ACTION ITEM
Write the records out again, keeping each line exactly as it is.

*** Block opens ***

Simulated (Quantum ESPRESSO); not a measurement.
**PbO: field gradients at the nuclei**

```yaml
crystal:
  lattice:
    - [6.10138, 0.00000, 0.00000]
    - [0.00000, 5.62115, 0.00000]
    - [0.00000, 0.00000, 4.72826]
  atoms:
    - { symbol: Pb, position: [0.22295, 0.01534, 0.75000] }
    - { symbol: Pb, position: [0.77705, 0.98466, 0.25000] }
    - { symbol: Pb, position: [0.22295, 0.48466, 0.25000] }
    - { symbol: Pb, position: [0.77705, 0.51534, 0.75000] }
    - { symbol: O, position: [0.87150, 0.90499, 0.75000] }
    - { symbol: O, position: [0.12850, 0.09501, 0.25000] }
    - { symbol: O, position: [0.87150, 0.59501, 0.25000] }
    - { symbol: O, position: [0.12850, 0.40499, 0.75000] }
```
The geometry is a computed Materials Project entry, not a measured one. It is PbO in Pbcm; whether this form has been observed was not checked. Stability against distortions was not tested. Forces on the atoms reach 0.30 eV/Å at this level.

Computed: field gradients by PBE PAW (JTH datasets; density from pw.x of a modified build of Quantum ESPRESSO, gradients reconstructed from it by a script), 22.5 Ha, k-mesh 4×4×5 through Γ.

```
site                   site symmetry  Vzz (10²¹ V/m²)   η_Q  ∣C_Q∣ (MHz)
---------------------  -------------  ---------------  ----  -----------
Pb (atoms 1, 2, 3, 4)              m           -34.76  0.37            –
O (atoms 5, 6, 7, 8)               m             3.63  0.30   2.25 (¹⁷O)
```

*** Block closes ***

REPLY
Simulated (Quantum ESPRESSO); not a measurement.
**PbO: field gradients at the nuclei**

```yaml
crystal:
  lattice:
    - [6.10138, 0.00000, 0.00000]
    - [0.00000, 5.62115, 0.00000]
    - [0.00000, 0.00000, 4.72826]
  atoms:
    - { symbol: Pb, position: [0.22295, 0.01534, 0.75000] }
    - { symbol: Pb, position: [0.77705, 0.98466, 0.25000] }
    - { symbol: Pb, position: [0.22295, 0.48466, 0.25000] }
    - { symbol: Pb, position: [0.77705, 0.51534, 0.75000] }
    - { symbol: O, position: [0.87150, 0.90499, 0.75000] }
    - { symbol: O, position: [0.12850, 0.09501, 0.25000] }
    - { symbol: O, position: [0.87150, 0.59501, 0.25000] }
    - { symbol: O, position: [0.12850, 0.40499, 0.75000] }
```
The geometry is a computed Materials Project entry, not a measured one. It is PbO in Pbcm; whether this form has been observed was not checked. Stability against distortions was not tested. Forces on the atoms reach 0.30 eV/Å at this level.

Computed: field gradients by PBE PAW (JTH datasets; density from pw.x of a modified build of Quantum ESPRESSO, gradients reconstructed from it by a script), 22.5 Ha, k-mesh 4×4×5 through Γ.

```
site                   site symmetry  Vzz (10²¹ V/m²)   η_Q  ∣C_Q∣ (MHz)
---------------------  -------------  ---------------  ----  -----------
Pb (atoms 1, 2, 3, 4)              m           -34.76  0.37            –
O (atoms 5, 6, 7, 8)               m             3.63  0.30   2.25 (¹⁷O)
```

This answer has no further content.